(Work request) Only those lines running from the start of the listing below through the line that holds "## 2. GFN2-xTB relaxation, conformer 1" are to be written out, exactly and in full.

BEGIN Source information

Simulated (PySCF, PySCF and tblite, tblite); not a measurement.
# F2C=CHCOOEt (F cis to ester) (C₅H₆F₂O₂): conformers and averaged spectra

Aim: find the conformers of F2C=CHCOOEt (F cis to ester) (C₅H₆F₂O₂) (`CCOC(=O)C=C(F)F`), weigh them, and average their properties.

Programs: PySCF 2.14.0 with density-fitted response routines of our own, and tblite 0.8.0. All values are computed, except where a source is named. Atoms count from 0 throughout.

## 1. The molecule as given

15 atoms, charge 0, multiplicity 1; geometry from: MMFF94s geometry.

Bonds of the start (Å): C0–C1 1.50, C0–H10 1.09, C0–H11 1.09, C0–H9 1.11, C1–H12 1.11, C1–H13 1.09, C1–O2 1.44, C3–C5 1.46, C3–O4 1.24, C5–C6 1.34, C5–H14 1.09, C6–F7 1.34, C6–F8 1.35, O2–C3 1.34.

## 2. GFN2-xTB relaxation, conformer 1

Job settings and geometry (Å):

END Source information

(Written response)
Simulated (PySCF, PySCF and tblite, tblite); not a measurement.
# F2C=CHCOOEt (F cis to ester) (C₅H₆F₂O₂): conformers and averaged spectra

Aim: find the conformers of F2C=CHCOOEt (F cis to ester) (C₅H₆F₂O₂) (`CCOC(=O)C=C(F)F`), weigh them, and average their properties.

Programs: PySCF 2.14.0 with density-fitted response routines of our own, and tblite 0.8.0. All values are computed, except where a source is named. Atoms count from 0 throughout.

## 1. The molecule as given

15 atoms, charge 0, multiplicity 1; geometry from: MMFF94s geometry.

Bonds of the start (Å): C0–C1 1.50, C0–H10 1.09, C0–H11 1.09, C0–H9 1.11, C1–H12 1.11, C1–H13 1.09, C1–O2 1.44, C3–C5 1.46, C3–O4 1.24, C5–C6 1.34, C5–H14 1.09, C6–F7 1.34, C6–F8 1.35, O2–C3 1.34.

## 2. GFN2-xTB relaxation, conformer 1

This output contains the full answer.